• **Brief**:
Please copy the lines below exactly, from the first one through the line showing "The base run (VASP): PBE".

· · · · · · ·

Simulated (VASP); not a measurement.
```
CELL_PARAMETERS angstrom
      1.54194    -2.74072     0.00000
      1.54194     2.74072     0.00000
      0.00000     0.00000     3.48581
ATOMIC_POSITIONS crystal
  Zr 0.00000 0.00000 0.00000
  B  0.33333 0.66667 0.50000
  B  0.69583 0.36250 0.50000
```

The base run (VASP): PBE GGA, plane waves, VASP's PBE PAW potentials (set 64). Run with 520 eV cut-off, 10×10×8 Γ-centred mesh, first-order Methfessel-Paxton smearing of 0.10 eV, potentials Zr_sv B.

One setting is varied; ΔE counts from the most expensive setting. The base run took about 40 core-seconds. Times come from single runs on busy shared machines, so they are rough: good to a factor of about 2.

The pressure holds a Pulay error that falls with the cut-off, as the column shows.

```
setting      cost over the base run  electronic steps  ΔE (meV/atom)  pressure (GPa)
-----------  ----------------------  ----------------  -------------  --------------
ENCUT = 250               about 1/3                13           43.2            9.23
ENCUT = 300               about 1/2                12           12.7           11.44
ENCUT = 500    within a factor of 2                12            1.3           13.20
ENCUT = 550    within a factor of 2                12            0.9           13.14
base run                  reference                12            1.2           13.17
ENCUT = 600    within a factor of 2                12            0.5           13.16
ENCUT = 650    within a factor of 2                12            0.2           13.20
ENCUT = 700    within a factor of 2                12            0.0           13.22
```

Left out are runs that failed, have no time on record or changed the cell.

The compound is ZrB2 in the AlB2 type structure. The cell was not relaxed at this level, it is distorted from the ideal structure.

· · · · · · ·

• **Written answer**:
Simulated (VASP); not a measurement.
```
CELL_PARAMETERS angstrom
      1.54194    -2.74072     0.00000
      1.54194     2.74072     0.00000
      0.00000     0.00000     3.48581
ATOMIC_POSITIONS crystal
  Zr 0.00000 0.00000 0.00000
  B  0.33333 0.66667 0.50000
  B  0.69583 0.36250 0.50000
```

The base run (VASP): PBE GGA, plane waves, VASP's PBE PAW potentials (set 64). Run with 520 eV cut-off, 10×10×8 Γ-centred mesh, first-order Methfessel-Paxton smearing of 0.10 eV, potentials Zr_sv B.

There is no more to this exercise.